§ **DATA SUPPLIED**:
━━━━━━━━━━

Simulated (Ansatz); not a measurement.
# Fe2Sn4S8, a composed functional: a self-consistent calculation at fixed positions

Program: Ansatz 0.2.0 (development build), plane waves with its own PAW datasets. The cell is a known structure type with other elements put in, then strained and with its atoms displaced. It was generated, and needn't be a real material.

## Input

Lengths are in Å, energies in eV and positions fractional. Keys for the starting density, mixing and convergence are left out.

━━━━━━━━━━

§ **ACTIVITY**: Please print the material above exactly as it appears, from its first line through the line containing "# Fe2Sn4S8, a", inclusive, and stop there.

§ **EXPECTED ANSWER**:
Simulated (Ansatz); not a measurement.
# Fe2Sn4S8, a composed functional: a self-consistent calculation at fixed positions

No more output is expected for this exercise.